Recorded data: Begin

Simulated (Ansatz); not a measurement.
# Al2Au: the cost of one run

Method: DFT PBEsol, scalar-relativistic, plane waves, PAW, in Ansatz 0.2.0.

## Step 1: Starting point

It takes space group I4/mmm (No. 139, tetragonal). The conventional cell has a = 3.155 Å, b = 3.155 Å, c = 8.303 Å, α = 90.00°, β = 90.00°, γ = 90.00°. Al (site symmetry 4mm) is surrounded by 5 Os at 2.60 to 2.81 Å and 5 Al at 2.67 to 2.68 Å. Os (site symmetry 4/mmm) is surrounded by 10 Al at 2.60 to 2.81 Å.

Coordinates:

Recorded data: End

What you return should match the data character for character.

▶ _Response area_
Simulated (Ansatz); not a measurement.
# Al2Au: the cost of one run

Method: DFT PBEsol, scalar-relativistic, plane waves, PAW, in Ansatz 0.2.0.

## Step 1: Starting point

It takes space group I4/mmm (No. 139, tetragonal). The conventional cell has a = 3.155 Å, b = 3.155 Å, c = 8.303 Å, α = 90.00°, β = 90.00°, γ = 90.00°. Al (site symmetry 4mm) is surrounded by 5 Os at 2.60 to 2.81 Å and 5 Al at 2.67 to 2.68 Å. Os (site symmetry 4/mmm) is surrounded by 10 Al at 2.60 to 2.81 Å.

Coordinates:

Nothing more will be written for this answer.